━━━━━━━━━━━━━━━━━━━━━━━━━━━━━━

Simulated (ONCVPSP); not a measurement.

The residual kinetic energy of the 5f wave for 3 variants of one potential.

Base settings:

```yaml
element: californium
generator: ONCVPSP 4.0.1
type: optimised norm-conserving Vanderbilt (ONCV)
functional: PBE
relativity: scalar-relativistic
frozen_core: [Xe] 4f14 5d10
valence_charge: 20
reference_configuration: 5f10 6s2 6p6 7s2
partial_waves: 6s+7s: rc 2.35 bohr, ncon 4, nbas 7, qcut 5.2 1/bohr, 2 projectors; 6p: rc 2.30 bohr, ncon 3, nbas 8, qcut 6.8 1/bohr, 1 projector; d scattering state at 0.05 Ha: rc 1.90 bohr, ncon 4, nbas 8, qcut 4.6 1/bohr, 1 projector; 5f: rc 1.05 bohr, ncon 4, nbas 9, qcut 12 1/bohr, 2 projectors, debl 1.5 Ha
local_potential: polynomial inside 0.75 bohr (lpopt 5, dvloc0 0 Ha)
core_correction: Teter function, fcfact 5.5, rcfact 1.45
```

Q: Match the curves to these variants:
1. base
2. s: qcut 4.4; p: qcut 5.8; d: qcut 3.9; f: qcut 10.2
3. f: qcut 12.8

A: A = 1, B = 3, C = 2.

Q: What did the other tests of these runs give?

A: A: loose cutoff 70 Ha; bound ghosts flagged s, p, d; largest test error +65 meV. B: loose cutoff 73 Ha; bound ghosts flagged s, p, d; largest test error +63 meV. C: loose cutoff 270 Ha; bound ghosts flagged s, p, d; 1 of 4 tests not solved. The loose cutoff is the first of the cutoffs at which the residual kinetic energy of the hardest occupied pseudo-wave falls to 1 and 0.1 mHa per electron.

━━━━━━━━━━━━━━━━━━━━━━━━━━━━━━

**Requirement**
Look above for the line with "A: A = 1, B = 3, C = 2." and the line with "Q: What did"; transcribe both and all lines in between, exactly, and nothing else.

**Task solution**
A: A = 1, B = 3, C = 2.

Q: What did the other tests of these runs give?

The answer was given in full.